DATA SUPPLIED START

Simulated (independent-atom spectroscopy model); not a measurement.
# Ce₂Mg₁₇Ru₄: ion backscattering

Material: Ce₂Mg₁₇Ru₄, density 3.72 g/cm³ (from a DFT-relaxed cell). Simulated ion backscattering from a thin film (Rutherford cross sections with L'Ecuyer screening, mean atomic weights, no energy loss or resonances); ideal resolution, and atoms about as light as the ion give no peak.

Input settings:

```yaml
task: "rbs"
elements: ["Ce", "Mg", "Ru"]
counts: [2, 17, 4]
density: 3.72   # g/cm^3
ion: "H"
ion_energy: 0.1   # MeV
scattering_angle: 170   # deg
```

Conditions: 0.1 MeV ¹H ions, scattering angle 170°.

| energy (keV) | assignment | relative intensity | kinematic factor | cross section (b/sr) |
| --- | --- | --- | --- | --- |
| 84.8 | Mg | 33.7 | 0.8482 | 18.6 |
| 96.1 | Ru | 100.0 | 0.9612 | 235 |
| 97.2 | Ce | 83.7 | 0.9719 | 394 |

DATA SUPPLIED END

◆ ASSIGNMENT ◆
Give back every line from the beginning of the records through the line holding "0.9612 | 235 |", exactly as it reads, and leave out the rest.

◆ SOLUTION ◆
Simulated (independent-atom spectroscopy model); not a measurement.
# Ce₂Mg₁₇Ru₄: ion backscattering

Material: Ce₂Mg₁₇Ru₄, density 3.72 g/cm³ (from a DFT-relaxed cell). Simulated ion backscattering from a thin film (Rutherford cross sections with L'Ecuyer screening, mean atomic weights, no energy loss or resonances); ideal resolution, and atoms about as light as the ion give no peak.

Input settings:

```yaml
task: "rbs"
elements: ["Ce", "Mg", "Ru"]
counts: [2, 17, 4]
density: 3.72   # g/cm^3
ion: "H"
ion_energy: 0.1   # MeV
scattering_angle: 170   # deg
```

Conditions: 0.1 MeV ¹H ions, scattering angle 170°.

| energy (keV) | assignment | relative intensity | kinematic factor | cross section (b/sr) |
| --- | --- | --- | --- | --- |
| 84.8 | Mg | 33.7 | 0.8482 | 18.6 |
| 96.1 | Ru | 100.0 | 0.9612 | 235 |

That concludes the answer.